Work instruction - Restate word for word the lines of the data below, from the first through the one that has "Host crystal: monolayer".

Stored data -
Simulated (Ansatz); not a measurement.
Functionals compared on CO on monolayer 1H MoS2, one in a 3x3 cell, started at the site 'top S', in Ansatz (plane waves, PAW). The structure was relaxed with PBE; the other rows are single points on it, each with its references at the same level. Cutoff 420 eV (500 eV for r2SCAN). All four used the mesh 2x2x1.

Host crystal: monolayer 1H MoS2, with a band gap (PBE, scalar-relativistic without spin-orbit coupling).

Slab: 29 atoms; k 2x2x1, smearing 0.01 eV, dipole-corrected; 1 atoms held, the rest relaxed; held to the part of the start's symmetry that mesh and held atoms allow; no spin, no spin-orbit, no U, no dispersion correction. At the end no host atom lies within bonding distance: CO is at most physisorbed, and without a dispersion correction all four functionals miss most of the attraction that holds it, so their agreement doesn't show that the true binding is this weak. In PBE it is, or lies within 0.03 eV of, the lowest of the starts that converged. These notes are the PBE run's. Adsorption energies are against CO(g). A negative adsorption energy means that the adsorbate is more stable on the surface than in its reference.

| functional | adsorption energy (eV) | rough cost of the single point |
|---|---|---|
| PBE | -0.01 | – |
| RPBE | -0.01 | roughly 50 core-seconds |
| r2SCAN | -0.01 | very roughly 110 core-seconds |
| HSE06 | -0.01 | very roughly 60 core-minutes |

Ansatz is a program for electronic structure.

Written answer -
Simulated (Ansatz); not a measurement.
Functionals compared on CO on monolayer 1H MoS2, one in a 3x3 cell, started at the site 'top S', in Ansatz (plane waves, PAW). The structure was relaxed with PBE; the other rows are single points on it, each with its references at the same level. Cutoff 420 eV (500 eV for r2SCAN). All four used the mesh 2x2x1.

Host crystal: monolayer 1H MoS2, with a band gap (PBE, scalar-relativistic without spin-orbit coupling).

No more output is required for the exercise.